▶ **BRIEF**: Give back exactly the first lines of the entries below, through the line with "the dipole moment.**".

**** MATERIAL SHOWN ****
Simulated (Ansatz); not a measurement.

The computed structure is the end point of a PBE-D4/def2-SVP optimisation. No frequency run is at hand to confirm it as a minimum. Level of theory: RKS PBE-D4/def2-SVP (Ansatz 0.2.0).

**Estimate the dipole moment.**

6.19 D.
****

▶ **RESULT**:
Simulated (Ansatz); not a measurement.

The computed structure is the end point of a PBE-D4/def2-SVP optimisation. No frequency run is at hand to confirm it as a minimum. Level of theory: RKS PBE-D4/def2-SVP (Ansatz 0.2.0).

**Estimate the dipole moment.**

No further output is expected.